■ **EXTRACTED INFORMATION**

##############################

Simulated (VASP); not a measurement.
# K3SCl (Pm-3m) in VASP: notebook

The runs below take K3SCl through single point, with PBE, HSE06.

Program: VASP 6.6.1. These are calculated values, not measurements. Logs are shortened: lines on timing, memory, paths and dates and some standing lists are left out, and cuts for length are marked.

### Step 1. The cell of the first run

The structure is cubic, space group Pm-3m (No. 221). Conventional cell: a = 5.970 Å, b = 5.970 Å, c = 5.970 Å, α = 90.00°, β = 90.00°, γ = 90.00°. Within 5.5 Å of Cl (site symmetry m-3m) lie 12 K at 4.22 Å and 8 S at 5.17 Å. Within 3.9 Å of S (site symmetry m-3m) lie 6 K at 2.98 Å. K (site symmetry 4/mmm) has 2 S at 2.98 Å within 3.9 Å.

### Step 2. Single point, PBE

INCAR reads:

##############################

■ **WORK REQUEST**
Every entry above must be copied exactly.

■ **WRITTEN SOLUTION**
Simulated (VASP); not a measurement.
# K3SCl (Pm-3m) in VASP: notebook

The runs below take K3SCl through single point, with PBE, HSE06.

Program: VASP 6.6.1. These are calculated values, not measurements. Logs are shortened: lines on timing, memory, paths and dates and some standing lists are left out, and cuts for length are marked.

### Step 1. The cell of the first run

The structure is cubic, space group Pm-3m (No. 221). Conventional cell: a = 5.970 Å, b = 5.970 Å, c = 5.970 Å, α = 90.00°, β = 90.00°, γ = 90.00°. Within 5.5 Å of Cl (site symmetry m-3m) lie 12 K at 4.22 Å and 8 S at 5.17 Å. Within 3.9 Å of S (site symmetry m-3m) lie 6 K at 2.98 Å. K (site symmetry 4/mmm) has 2 S at 2.98 Å within 3.9 Å.

### Step 2. Single point, PBE

INCAR reads:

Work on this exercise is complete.